*** Begin section ***

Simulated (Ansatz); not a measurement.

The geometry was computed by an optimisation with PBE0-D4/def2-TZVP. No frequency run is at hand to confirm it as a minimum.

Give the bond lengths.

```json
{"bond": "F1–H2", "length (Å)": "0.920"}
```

*** End section ***

Work request
Give back each entry exactly as it was written.

Exercise answer
Simulated (Ansatz); not a measurement.

The geometry was computed by an optimisation with PBE0-D4/def2-TZVP. No frequency run is at hand to confirm it as a minimum.

Give the bond lengths.

```json
{"bond": "F1–H2", "length (Å)": "0.920"}
```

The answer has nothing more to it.